◆ Required action
Each record must be output exactly and in full.

◆ Supplied data
---+---
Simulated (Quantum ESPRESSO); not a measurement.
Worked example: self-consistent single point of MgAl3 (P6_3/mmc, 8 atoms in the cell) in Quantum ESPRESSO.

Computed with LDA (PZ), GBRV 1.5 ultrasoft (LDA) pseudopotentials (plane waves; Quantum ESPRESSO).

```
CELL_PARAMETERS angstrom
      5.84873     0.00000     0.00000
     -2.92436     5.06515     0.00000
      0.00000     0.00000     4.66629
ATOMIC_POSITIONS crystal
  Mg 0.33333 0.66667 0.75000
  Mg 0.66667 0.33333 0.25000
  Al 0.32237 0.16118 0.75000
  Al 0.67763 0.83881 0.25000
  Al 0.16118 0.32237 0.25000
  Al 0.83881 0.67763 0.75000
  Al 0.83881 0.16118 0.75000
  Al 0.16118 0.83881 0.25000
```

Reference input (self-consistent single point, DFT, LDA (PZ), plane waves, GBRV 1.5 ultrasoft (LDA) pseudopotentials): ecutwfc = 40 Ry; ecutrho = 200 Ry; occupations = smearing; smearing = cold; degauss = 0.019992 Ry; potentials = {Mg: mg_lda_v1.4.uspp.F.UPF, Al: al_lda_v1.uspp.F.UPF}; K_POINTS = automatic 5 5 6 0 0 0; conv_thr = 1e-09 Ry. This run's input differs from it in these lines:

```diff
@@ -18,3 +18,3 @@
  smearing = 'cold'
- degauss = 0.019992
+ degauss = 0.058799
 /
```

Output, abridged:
---+---

◆ Answer space
Simulated (Quantum ESPRESSO); not a measurement.
Worked example: self-consistent single point of MgAl3 (P6_3/mmc, 8 atoms in the cell) in Quantum ESPRESSO.

Computed with LDA (PZ), GBRV 1.5 ultrasoft (LDA) pseudopotentials (plane waves; Quantum ESPRESSO).

```
CELL_PARAMETERS angstrom
      5.84873     0.00000     0.00000
     -2.92436     5.06515     0.00000
      0.00000     0.00000     4.66629
ATOMIC_POSITIONS crystal
  Mg 0.33333 0.66667 0.75000
  Mg 0.66667 0.33333 0.25000
  Al 0.32237 0.16118 0.75000
  Al 0.67763 0.83881 0.25000
  Al 0.16118 0.32237 0.25000
  Al 0.83881 0.67763 0.75000
  Al 0.83881 0.16118 0.75000
  Al 0.16118 0.83881 0.25000
```

Reference input (self-consistent single point, DFT, LDA (PZ), plane waves, GBRV 1.5 ultrasoft (LDA) pseudopotentials): ecutwfc = 40 Ry; ecutrho = 200 Ry; occupations = smearing; smearing = cold; degauss = 0.019992 Ry; potentials = {Mg: mg_lda_v1.4.uspp.F.UPF, Al: al_lda_v1.uspp.F.UPF}; K_POINTS = automatic 5 5 6 0 0 0; conv_thr = 1e-09 Ry. This run's input differs from it in these lines:

```diff
@@ -18,3 +18,3 @@
  smearing = 'cold'
- degauss = 0.019992
+ degauss = 0.058799
 /
```

Output, abridged:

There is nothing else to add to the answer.